▸ EXCERPTED RECORDS
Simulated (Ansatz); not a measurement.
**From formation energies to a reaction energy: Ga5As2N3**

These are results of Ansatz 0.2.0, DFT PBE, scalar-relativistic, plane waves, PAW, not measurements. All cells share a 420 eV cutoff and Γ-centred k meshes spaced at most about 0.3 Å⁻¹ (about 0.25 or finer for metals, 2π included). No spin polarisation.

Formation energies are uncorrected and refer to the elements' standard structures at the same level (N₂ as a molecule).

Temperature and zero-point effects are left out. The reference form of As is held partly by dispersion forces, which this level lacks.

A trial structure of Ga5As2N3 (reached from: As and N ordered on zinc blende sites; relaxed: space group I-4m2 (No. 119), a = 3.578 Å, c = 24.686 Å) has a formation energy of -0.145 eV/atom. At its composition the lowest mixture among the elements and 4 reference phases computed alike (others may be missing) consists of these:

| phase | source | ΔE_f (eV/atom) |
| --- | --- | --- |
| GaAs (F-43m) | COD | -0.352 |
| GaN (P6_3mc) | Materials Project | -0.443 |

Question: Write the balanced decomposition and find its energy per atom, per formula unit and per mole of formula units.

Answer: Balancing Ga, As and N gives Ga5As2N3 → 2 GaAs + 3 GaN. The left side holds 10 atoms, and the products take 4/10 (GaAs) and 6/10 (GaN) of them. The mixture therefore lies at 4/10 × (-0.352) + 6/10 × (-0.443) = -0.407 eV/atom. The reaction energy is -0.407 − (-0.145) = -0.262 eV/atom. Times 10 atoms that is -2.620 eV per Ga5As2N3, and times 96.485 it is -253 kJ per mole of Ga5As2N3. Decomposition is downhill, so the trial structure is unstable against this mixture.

▸ WORK INSTRUCTION
In the data above, find the line with "A trial structure" and the line with "Project | -0.443 |". Retype both, plus every line between them, exactly.

▸ WORKED SOLUTION
A trial structure of Ga5As2N3 (reached from: As and N ordered on zinc blende sites; relaxed: space group I-4m2 (No. 119), a = 3.578 Å, c = 24.686 Å) has a formation energy of -0.145 eV/atom. At its composition the lowest mixture among the elements and 4 reference phases computed alike (others may be missing) consists of these:

| phase | source | ΔE_f (eV/atom) |
| --- | --- | --- |
| GaAs (F-43m) | COD | -0.352 |
| GaN (P6_3mc) | Materials Project | -0.443 |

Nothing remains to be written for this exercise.